#####
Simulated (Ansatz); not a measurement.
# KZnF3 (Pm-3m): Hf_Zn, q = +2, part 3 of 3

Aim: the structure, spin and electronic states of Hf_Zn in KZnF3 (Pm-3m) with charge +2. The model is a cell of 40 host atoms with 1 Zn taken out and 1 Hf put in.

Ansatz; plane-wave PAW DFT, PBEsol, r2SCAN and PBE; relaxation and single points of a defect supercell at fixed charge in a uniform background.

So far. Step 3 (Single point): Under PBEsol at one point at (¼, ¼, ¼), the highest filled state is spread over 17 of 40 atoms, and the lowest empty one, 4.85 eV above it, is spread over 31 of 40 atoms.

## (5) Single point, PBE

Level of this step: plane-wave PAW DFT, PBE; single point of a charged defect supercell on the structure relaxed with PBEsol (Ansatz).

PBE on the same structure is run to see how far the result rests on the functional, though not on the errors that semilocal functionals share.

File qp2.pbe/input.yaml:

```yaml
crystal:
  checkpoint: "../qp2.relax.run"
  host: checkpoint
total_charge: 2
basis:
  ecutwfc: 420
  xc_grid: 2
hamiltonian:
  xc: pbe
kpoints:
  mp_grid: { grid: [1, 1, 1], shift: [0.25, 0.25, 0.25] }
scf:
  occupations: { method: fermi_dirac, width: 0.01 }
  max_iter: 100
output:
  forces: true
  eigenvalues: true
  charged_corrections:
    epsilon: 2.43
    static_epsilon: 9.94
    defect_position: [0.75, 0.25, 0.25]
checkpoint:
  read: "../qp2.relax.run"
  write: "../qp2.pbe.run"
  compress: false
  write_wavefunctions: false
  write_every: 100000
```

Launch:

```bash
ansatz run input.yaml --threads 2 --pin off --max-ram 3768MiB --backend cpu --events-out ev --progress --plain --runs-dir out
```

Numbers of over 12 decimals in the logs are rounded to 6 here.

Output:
#####

* **Work task**
Output must consist only of the listing's lines from the first through the line with "Ansatz; plane-wave PAW", reproduced word for word.

* **Written reply**
Simulated (Ansatz); not a measurement.
# KZnF3 (Pm-3m): Hf_Zn, q = +2, part 3 of 3

Aim: the structure, spin and electronic states of Hf_Zn in KZnF3 (Pm-3m) with charge +2. The model is a cell of 40 host atoms with 1 Zn taken out and 1 Hf put in.

Ansatz; plane-wave PAW DFT, PBEsol, r2SCAN and PBE; relaxation and single points of a defect supercell at fixed charge in a uniform background.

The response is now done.